:::::
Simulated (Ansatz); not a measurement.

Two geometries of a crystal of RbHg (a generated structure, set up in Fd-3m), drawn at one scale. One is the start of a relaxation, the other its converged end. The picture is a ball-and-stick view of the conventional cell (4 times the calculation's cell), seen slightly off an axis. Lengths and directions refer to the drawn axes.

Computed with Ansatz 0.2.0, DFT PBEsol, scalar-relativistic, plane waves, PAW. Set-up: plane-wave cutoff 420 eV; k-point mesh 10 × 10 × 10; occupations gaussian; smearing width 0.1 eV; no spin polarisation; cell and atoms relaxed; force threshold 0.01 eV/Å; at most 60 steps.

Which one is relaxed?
:::::

Required action - In the answer, give the lines from the first line of the data through the line with "Two geometries of", exactly as they appear and with no additions.

Result -
Simulated (Ansatz); not a measurement.

Two geometries of a crystal of RbHg (a generated structure, set up in Fd-3m), drawn at one scale. One is the start of a relaxation, the other its converged end. The picture is a ball-and-stick view of the conventional cell (4 times the calculation's cell), seen slightly off an axis. Lengths and directions refer to the drawn axes.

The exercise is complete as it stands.